**ASSIGNMENT:**
The lines to reproduce run from the first one below to the line containing "r2SCAN/TZV2P-MOLOPT-SCAN-GTH (core potential)**", both included. Reproduce them exactly and nothing else.

= Beginning of Section =
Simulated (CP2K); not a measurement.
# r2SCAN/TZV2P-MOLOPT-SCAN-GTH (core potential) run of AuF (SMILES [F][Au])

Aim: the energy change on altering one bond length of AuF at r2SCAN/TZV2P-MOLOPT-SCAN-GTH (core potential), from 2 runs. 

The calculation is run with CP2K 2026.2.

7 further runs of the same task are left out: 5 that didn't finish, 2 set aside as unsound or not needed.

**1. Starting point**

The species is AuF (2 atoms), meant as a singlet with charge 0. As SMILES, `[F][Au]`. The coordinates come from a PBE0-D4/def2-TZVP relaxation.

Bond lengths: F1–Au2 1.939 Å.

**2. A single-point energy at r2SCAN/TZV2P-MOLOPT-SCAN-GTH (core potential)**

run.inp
= End of Section =

**TASK OUTPUT:**
Simulated (CP2K); not a measurement.
# r2SCAN/TZV2P-MOLOPT-SCAN-GTH (core potential) run of AuF (SMILES [F][Au])

Aim: the energy change on altering one bond length of AuF at r2SCAN/TZV2P-MOLOPT-SCAN-GTH (core potential), from 2 runs. 

The calculation is run with CP2K 2026.2.

7 further runs of the same task are left out: 5 that didn't finish, 2 set aside as unsound or not needed.

**1. Starting point**

The species is AuF (2 atoms), meant as a singlet with charge 0. As SMILES, `[F][Au]`. The coordinates come from a PBE0-D4/def2-TZVP relaxation.

Bond lengths: F1–Au2 1.939 Å.

**2. A single-point energy at r2SCAN/TZV2P-MOLOPT-SCAN-GTH (core potential)**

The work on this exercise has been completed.